Required action: Print the data that follows exactly as it stands, from its first line through the line containing "Hardware: 1 CPU thread, shared host.", and stop there.

Supplied records:
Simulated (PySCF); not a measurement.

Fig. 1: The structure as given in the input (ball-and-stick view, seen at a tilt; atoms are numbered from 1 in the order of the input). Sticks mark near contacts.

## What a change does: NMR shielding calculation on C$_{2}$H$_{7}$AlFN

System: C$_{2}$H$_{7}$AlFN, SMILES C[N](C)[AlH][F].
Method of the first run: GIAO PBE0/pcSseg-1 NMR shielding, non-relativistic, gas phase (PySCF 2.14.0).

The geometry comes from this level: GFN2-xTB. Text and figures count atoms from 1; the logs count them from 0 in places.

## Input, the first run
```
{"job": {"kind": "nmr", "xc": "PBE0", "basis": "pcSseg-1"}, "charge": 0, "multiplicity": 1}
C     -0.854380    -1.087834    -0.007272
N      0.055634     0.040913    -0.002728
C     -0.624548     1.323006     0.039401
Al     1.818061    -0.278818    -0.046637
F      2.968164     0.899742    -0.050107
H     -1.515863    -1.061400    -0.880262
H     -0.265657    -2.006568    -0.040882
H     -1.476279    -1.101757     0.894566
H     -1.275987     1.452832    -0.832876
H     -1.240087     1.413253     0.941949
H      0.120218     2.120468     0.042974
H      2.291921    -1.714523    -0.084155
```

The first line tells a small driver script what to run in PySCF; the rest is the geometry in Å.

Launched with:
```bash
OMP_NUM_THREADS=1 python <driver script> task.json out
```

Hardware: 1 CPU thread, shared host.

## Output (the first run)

Exercise solution:
Simulated (PySCF); not a measurement.

Fig. 1: The structure as given in the input (ball-and-stick view, seen at a tilt; atoms are numbered from 1 in the order of the input). Sticks mark near contacts.

## What a change does: NMR shielding calculation on C$_{2}$H$_{7}$AlFN

System: C$_{2}$H$_{7}$AlFN, SMILES C[N](C)[AlH][F].
Method of the first run: GIAO PBE0/pcSseg-1 NMR shielding, non-relativistic, gas phase (PySCF 2.14.0).

The geometry comes from this level: GFN2-xTB. Text and figures count atoms from 1; the logs count them from 0 in places.

## Input, the first run
```
{"job": {"kind": "nmr", "xc": "PBE0", "basis": "pcSseg-1"}, "charge": 0, "multiplicity": 1}
C     -0.854380    -1.087834    -0.007272
N      0.055634     0.040913    -0.002728
C     -0.624548     1.323006     0.039401
Al     1.818061    -0.278818    -0.046637
F      2.968164     0.899742    -0.050107
H     -1.515863    -1.061400    -0.880262
H     -0.265657    -2.006568    -0.040882
H     -1.476279    -1.101757     0.894566
H     -1.275987     1.452832    -0.832876
H     -1.240087     1.413253     0.941949
H      0.120218     2.120468     0.042974
H      2.291921    -1.714523    -0.084155
```

The first line tells a small driver script what to run in PySCF; the rest is the geometry in Å.

Launched with:
```bash
OMP_NUM_THREADS=1 python <driver script> task.json out
```

Hardware: 1 CPU thread, shared host.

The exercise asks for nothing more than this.